START Data shown

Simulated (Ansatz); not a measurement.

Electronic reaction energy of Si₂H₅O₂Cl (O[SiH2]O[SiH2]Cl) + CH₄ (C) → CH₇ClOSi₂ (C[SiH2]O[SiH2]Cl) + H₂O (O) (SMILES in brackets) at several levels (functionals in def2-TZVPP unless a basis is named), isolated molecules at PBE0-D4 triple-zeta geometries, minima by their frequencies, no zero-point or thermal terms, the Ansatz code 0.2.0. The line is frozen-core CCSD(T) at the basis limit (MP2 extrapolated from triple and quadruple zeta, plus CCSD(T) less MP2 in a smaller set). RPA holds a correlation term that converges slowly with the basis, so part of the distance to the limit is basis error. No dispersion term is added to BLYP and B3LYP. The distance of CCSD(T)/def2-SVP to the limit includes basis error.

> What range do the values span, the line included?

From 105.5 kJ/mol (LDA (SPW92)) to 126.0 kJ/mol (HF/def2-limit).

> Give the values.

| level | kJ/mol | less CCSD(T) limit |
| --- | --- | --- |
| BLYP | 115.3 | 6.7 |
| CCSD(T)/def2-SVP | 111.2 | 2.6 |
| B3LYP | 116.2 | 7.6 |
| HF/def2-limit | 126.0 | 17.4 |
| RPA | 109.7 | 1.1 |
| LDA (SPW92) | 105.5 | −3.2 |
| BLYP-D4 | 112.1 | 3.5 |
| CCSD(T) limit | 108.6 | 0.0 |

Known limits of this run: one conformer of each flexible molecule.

END Data shown

All that belongs in the answer is the run of lines above from the line containing "116.2 | 7.6 |" through the line containing "108.6 | 0.0 |", exactly as written.

| B3LYP | 116.2 | 7.6 |
| HF/def2-limit | 126.0 | 17.4 |
| RPA | 109.7 | 1.1 |
| LDA (SPW92) | 105.5 | −3.2 |
| BLYP-D4 | 112.1 | 3.5 |
| CCSD(T) limit | 108.6 | 0.0 |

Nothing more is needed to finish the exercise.